> Task item: Below are some records. Return exactly the lines from the one containing "Aim: the single point of Sc2PbO with PBE." through the one containing "the first run**", both included, and only those.

- - -
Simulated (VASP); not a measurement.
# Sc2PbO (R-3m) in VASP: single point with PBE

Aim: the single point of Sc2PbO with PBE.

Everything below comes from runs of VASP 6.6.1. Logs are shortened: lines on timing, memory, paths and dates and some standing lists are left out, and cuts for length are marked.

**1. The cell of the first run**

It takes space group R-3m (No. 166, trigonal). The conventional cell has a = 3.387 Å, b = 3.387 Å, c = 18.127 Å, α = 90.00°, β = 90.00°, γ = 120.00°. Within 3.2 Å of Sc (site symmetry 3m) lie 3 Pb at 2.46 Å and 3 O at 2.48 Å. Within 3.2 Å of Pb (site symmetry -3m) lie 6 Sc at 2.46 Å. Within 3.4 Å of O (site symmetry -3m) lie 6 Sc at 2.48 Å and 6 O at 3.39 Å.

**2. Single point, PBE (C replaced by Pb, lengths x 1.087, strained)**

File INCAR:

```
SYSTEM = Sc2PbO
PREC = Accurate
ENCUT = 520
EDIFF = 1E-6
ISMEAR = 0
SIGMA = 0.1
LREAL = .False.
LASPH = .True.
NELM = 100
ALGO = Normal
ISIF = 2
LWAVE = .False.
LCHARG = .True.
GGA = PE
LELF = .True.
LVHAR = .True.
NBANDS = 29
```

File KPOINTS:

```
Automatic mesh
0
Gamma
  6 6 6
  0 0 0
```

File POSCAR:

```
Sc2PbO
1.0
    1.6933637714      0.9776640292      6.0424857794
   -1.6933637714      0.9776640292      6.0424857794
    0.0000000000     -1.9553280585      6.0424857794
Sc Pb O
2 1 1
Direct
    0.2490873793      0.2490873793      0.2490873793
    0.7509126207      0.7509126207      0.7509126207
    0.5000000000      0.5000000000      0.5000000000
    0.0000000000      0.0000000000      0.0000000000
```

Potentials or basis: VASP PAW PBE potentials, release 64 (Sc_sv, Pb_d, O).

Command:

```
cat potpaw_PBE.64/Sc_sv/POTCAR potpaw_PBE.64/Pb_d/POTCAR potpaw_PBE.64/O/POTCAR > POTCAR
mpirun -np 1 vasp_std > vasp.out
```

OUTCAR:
- - -

> Task answer:
Aim: the single point of Sc2PbO with PBE.

Everything below comes from runs of VASP 6.6.1. Logs are shortened: lines on timing, memory, paths and dates and some standing lists are left out, and cuts for length are marked.

**1. The cell of the first run**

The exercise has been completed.